EXERCISE DATA Start Marker
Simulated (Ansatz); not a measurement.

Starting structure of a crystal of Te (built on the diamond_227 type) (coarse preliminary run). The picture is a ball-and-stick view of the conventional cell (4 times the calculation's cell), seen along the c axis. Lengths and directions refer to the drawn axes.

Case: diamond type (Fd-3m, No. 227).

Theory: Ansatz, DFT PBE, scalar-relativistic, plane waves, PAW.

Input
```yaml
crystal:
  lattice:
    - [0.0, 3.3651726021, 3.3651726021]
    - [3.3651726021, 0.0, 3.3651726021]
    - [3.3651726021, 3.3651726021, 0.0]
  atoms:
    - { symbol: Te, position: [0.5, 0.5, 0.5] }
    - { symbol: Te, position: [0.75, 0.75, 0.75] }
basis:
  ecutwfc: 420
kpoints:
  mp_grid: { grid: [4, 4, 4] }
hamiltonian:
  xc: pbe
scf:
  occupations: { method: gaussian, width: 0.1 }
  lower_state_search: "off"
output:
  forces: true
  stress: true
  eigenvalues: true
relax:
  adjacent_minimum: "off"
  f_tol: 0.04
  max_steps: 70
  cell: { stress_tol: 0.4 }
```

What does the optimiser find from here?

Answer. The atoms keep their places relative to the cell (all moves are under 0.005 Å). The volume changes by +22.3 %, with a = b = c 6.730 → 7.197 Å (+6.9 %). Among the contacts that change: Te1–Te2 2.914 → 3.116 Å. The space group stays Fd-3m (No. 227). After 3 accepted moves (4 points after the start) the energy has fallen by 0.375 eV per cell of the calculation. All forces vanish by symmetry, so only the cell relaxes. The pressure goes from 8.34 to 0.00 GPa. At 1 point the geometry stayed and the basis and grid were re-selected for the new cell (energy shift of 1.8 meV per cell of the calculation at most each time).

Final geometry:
EXERCISE DATA End Marker

* [BRIEF]
Beginning with the line holding "Starting structure of" and ending with the line holding "Answer. The atoms", write out the stretch of material above exactly; add no further lines.

* [EXERCISE SOLUTION]
Starting structure of a crystal of Te (built on the diamond_227 type) (coarse preliminary run). The picture is a ball-and-stick view of the conventional cell (4 times the calculation's cell), seen along the c axis. Lengths and directions refer to the drawn axes.

Case: diamond type (Fd-3m, No. 227).

Theory: Ansatz, DFT PBE, scalar-relativistic, plane waves, PAW.

Input
```yaml
crystal:
  lattice:
    - [0.0, 3.3651726021, 3.3651726021]
    - [3.3651726021, 0.0, 3.3651726021]
    - [3.3651726021, 3.3651726021, 0.0]
  atoms:
    - { symbol: Te, position: [0.5, 0.5, 0.5] }
    - { symbol: Te, position: [0.75, 0.75, 0.75] }
basis:
  ecutwfc: 420
kpoints:
  mp_grid: { grid: [4, 4, 4] }
hamiltonian:
  xc: pbe
scf:
  occupations: { method: gaussian, width: 0.1 }
  lower_state_search: "off"
output:
  forces: true
  stress: true
  eigenvalues: true
relax:
  adjacent_minimum: "off"
  f_tol: 0.04
  max_steps: 70
  cell: { stress_tol: 0.4 }
```

What does the optimiser find from here?

Answer. The atoms keep their places relative to the cell (all moves are under 0.005 Å). The volume changes by +22.3 %, with a = b = c 6.730 → 7.197 Å (+6.9 %). Among the contacts that change: Te1–Te2 2.914 → 3.116 Å. The space group stays Fd-3m (No. 227). After 3 accepted moves (4 points after the start) the energy has fallen by 0.375 eV per cell of the calculation. All forces vanish by symmetry, so only the cell relaxes. The pressure goes from 8.34 to 0.00 GPa. At 1 point the geometry stayed and the basis and grid were re-selected for the new cell (energy shift of 1.8 meV per cell of the calculation at most each time).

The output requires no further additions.